As the lines appear below, please set them down exactly, starting at the first and finishing with the one containing "17.6 | −316.9 | −45.3 |".

┌─ INFORMATION PROVIDED

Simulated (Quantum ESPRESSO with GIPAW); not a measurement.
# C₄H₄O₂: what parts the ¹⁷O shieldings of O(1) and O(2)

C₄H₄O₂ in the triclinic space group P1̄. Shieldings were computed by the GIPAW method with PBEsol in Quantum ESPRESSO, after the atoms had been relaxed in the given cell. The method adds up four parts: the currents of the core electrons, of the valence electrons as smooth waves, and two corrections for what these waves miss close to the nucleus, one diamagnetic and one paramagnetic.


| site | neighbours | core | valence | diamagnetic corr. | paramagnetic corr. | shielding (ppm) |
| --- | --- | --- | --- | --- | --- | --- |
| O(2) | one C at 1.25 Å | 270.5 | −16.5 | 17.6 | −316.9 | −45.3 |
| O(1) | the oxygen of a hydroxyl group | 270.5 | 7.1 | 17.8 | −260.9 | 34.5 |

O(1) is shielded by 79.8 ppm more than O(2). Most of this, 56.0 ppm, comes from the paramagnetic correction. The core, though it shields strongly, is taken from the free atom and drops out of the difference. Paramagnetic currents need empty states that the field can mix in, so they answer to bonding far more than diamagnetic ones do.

└─

ANSWER SPACE
Simulated (Quantum ESPRESSO with GIPAW); not a measurement.
# C₄H₄O₂: what parts the ¹⁷O shieldings of O(1) and O(2)

C₄H₄O₂ in the triclinic space group P1̄. Shieldings were computed by the GIPAW method with PBEsol in Quantum ESPRESSO, after the atoms had been relaxed in the given cell. The method adds up four parts: the currents of the core electrons, of the valence electrons as smooth waves, and two corrections for what these waves miss close to the nucleus, one diamagnetic and one paramagnetic.


| site | neighbours | core | valence | diamagnetic corr. | paramagnetic corr. | shielding (ppm) |
| --- | --- | --- | --- | --- | --- | --- |
| O(2) | one C at 1.25 Å | 270.5 | −16.5 | 17.6 | −316.9 | −45.3 |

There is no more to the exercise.